Extracted data
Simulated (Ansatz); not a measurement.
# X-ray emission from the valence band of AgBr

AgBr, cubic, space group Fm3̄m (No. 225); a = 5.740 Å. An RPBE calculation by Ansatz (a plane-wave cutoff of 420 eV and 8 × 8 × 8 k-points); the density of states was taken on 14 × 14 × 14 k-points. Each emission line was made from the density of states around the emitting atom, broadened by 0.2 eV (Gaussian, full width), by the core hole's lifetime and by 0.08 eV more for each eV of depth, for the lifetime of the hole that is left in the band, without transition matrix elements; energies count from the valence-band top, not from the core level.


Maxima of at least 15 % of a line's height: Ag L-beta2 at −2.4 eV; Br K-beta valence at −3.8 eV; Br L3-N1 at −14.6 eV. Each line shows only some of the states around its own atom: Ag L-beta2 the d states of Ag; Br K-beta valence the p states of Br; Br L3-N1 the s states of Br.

Required action
Although the records may continue, retype only the lines from the first one through the one containing "AgBr, cubic, space", exactly as they appear.

Exercise output
Simulated (Ansatz); not a measurement.
# X-ray emission from the valence band of AgBr

AgBr, cubic, space group Fm3̄m (No. 225); a = 5.740 Å. An RPBE calculation by Ansatz (a plane-wave cutoff of 420 eV and 8 × 8 × 8 k-points); the density of states was taken on 14 × 14 × 14 k-points. Each emission line was made from the density of states around the emitting atom, broadened by 0.2 eV (Gaussian, full width), by the core hole's lifetime and by 0.08 eV more for each eV of depth, for the lifetime of the hole that is left in the band, without transition matrix elements; energies count from the valence-band top, not from the core level.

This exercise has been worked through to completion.